• Assignment: After the line containing "Scan: atom 2", write nothing more; before it, reproduce every line of the material below exactly, starting with the first.

____ Material shown

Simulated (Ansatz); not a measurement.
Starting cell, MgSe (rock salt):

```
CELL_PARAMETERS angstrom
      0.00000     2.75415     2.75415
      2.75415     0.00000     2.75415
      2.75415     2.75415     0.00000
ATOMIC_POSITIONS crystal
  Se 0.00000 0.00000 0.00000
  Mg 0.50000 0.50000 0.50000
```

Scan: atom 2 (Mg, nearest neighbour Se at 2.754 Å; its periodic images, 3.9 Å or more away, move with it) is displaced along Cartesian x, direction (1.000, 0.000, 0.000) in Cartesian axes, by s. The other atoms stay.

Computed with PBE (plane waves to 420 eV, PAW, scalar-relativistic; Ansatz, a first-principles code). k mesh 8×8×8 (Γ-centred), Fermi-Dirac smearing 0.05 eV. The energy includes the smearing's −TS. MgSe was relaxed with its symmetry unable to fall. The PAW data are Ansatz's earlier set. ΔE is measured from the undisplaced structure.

________

• Written solution:
Simulated (Ansatz); not a measurement.
Starting cell, MgSe (rock salt):

```
CELL_PARAMETERS angstrom
      0.00000     2.75415     2.75415
      2.75415     0.00000     2.75415
      2.75415     2.75415     0.00000
ATOMIC_POSITIONS crystal
  Se 0.00000 0.00000 0.00000
  Mg 0.50000 0.50000 0.50000
```

Scan: atom 2 (Mg, nearest neighbour Se at 2.754 Å; its periodic images, 3.9 Å or more away, move with it) is displaced along Cartesian x, direction (1.000, 0.000, 0.000) in Cartesian axes, by s. The other atoms stay.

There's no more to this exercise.